* **ASSIGNMENT**
Output exactly the lines that run from the top of the entries to the line holding "515.3 | 85.1 |", including both of those lines.

* **DATA FOR REVIEW**
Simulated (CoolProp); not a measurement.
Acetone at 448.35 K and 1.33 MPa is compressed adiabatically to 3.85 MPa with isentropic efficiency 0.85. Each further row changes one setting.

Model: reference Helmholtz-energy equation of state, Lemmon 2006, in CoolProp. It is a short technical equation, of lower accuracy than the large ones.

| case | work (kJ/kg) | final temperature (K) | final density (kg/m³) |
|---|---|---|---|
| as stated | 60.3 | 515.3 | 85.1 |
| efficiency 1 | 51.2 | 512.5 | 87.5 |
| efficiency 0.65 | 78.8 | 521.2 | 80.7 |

* **TASK ANSWER**
Simulated (CoolProp); not a measurement.
Acetone at 448.35 K and 1.33 MPa is compressed adiabatically to 3.85 MPa with isentropic efficiency 0.85. Each further row changes one setting.

Model: reference Helmholtz-energy equation of state, Lemmon 2006, in CoolProp. It is a short technical equation, of lower accuracy than the large ones.

| case | work (kJ/kg) | final temperature (K) | final density (kg/m³) |
|---|---|---|---|
| as stated | 60.3 | 515.3 | 85.1 |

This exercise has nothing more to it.